▶ _Required action_
What you return should be the lines from the first line of the records below through the line holding "(The calculation used", unchanged.

▶ _Entries supplied_
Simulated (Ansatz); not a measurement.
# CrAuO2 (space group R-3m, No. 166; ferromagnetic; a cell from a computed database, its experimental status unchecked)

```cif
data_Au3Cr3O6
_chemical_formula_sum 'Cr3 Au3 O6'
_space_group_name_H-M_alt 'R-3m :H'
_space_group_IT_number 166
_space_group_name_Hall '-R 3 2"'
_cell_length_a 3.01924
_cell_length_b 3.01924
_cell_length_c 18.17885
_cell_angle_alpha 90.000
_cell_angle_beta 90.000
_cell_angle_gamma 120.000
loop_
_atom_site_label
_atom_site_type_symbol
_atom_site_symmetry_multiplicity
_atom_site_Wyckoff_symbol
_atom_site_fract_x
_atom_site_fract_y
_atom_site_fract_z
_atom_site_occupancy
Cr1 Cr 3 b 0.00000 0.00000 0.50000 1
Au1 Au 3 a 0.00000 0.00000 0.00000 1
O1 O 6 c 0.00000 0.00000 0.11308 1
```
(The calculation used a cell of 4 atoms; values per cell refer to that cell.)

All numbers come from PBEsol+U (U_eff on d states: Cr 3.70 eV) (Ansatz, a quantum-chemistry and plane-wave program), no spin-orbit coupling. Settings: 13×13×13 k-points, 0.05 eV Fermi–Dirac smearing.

▶ _Task response_
Simulated (Ansatz); not a measurement.
# CrAuO2 (space group R-3m, No. 166; ferromagnetic; a cell from a computed database, its experimental status unchecked)

```cif
data_Au3Cr3O6
_chemical_formula_sum 'Cr3 Au3 O6'
_space_group_name_H-M_alt 'R-3m :H'
_space_group_IT_number 166
_space_group_name_Hall '-R 3 2"'
_cell_length_a 3.01924
_cell_length_b 3.01924
_cell_length_c 18.17885
_cell_angle_alpha 90.000
_cell_angle_beta 90.000
_cell_angle_gamma 120.000
loop_
_atom_site_label
_atom_site_type_symbol
_atom_site_symmetry_multiplicity
_atom_site_Wyckoff_symbol
_atom_site_fract_x
_atom_site_fract_y
_atom_site_fract_z
_atom_site_occupancy
Cr1 Cr 3 b 0.00000 0.00000 0.50000 1
Au1 Au 3 a 0.00000 0.00000 0.00000 1
O1 O 6 c 0.00000 0.00000 0.11308 1
```
(The calculation used a cell of 4 atoms; values per cell refer to that cell.)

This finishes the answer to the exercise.